▶ _ACTIVITY_: Using the material below, return exactly the lines between the one holding "- shortest interatomic" and the one holding "- energy relative", inclusive, and no others.

****

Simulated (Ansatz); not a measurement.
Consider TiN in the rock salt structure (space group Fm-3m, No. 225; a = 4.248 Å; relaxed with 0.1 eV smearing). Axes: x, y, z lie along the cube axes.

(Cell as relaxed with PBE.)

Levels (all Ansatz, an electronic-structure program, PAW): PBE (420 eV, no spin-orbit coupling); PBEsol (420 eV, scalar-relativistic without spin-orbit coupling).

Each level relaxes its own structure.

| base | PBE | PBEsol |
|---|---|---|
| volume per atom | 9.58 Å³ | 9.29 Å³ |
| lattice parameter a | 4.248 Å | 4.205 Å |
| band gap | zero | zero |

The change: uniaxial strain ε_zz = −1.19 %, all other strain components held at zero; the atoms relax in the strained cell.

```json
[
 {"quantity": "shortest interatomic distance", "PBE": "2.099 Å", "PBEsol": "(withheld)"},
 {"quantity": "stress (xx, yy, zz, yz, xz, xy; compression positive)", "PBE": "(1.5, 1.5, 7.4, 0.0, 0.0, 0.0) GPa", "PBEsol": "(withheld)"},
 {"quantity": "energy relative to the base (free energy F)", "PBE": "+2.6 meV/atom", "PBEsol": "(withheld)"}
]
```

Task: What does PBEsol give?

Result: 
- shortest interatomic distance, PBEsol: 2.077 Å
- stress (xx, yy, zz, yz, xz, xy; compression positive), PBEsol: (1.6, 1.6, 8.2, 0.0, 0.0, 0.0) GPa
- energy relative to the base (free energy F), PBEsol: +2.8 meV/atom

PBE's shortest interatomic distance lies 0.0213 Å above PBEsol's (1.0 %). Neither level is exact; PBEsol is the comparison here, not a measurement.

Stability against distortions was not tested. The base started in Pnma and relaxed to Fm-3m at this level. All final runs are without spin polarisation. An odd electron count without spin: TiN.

****

▶ _WORKED SOLUTION_:
- shortest interatomic distance, PBEsol: 2.077 Å
- stress (xx, yy, zz, yz, xz, xy; compression positive), PBEsol: (1.6, 1.6, 8.2, 0.0, 0.0, 0.0) GPa
- energy relative to the base (free energy F), PBEsol: +2.8 meV/atom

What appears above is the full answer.